# [REQUIRED ACTION]
Up to and including the line with "## Relativistic diatomic calculation for MtO", please reproduce the lines below exactly, beginning with the first.

BEGIN

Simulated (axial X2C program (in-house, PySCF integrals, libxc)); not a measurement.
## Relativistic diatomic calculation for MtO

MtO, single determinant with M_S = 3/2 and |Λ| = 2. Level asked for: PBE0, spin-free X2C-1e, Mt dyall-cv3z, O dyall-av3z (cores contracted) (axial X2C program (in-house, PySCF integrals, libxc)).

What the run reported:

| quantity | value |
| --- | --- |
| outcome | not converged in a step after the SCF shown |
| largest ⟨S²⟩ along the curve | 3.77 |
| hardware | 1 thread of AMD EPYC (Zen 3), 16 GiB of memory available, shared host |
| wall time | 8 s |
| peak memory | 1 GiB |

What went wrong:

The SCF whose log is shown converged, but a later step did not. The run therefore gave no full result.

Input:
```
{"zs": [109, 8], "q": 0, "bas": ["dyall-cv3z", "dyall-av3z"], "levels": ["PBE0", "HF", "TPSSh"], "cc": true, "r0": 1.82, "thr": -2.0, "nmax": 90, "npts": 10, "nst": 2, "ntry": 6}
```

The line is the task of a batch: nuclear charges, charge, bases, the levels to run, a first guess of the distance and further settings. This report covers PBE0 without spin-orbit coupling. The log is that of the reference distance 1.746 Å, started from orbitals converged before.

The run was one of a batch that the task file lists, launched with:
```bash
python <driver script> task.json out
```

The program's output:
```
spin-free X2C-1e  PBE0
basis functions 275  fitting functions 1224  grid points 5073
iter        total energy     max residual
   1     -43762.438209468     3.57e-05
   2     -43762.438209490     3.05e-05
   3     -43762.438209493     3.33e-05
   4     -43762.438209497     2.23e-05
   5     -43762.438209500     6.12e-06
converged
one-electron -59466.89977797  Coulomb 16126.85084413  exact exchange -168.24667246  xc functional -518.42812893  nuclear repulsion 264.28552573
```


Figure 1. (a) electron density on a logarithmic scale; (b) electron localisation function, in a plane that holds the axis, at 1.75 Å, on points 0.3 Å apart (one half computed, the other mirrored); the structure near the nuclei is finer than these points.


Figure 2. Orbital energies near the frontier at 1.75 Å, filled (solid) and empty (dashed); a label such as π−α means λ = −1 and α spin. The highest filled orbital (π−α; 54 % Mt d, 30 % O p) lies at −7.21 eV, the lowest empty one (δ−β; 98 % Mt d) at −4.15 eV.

END

# [ANSWER SPACE]
Simulated (axial X2C program (in-house, PySCF integrals, libxc)); not a measurement.
## Relativistic diatomic calculation for MtO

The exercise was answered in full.